Dataset excerpts »
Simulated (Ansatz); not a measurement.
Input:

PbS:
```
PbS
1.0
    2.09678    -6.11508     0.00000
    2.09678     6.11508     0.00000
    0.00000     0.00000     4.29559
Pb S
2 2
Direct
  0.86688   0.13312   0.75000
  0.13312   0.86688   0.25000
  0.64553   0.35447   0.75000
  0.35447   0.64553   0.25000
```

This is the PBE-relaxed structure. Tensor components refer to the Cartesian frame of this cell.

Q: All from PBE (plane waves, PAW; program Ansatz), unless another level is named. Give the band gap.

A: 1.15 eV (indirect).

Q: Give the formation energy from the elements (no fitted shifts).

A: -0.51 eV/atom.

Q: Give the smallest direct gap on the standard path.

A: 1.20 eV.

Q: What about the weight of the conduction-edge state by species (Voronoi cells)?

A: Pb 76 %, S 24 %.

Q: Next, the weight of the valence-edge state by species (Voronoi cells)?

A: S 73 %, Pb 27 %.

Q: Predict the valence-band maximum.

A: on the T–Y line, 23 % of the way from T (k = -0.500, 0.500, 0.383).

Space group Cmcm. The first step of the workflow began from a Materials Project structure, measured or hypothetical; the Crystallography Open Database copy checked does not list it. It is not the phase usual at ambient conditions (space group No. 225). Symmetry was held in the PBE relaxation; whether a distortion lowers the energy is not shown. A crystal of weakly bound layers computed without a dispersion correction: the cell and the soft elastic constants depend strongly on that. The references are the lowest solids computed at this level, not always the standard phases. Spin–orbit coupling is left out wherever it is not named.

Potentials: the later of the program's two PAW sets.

Work task » Please print verbatim each line from the first line of the entries above to the line that contains "A: on the T–Y", inclusive, and nothing more.

Written reply »
Simulated (Ansatz); not a measurement.
Input:

PbS:
```
PbS
1.0
    2.09678    -6.11508     0.00000
    2.09678     6.11508     0.00000
    0.00000     0.00000     4.29559
Pb S
2 2
Direct
  0.86688   0.13312   0.75000
  0.13312   0.86688   0.25000
  0.64553   0.35447   0.75000
  0.35447   0.64553   0.25000
```

This is the PBE-relaxed structure. Tensor components refer to the Cartesian frame of this cell.

Q: All from PBE (plane waves, PAW; program Ansatz), unless another level is named. Give the band gap.

A: 1.15 eV (indirect).

Q: Give the formation energy from the elements (no fitted shifts).

A: -0.51 eV/atom.

Q: Give the smallest direct gap on the standard path.

A: 1.20 eV.

Q: What about the weight of the conduction-edge state by species (Voronoi cells)?

A: Pb 76 %, S 24 %.

Q: Next, the weight of the valence-edge state by species (Voronoi cells)?

A: S 73 %, Pb 27 %.

Q: Predict the valence-band maximum.

A: on the T–Y line, 23 % of the way from T (k = -0.500, 0.500, 0.383).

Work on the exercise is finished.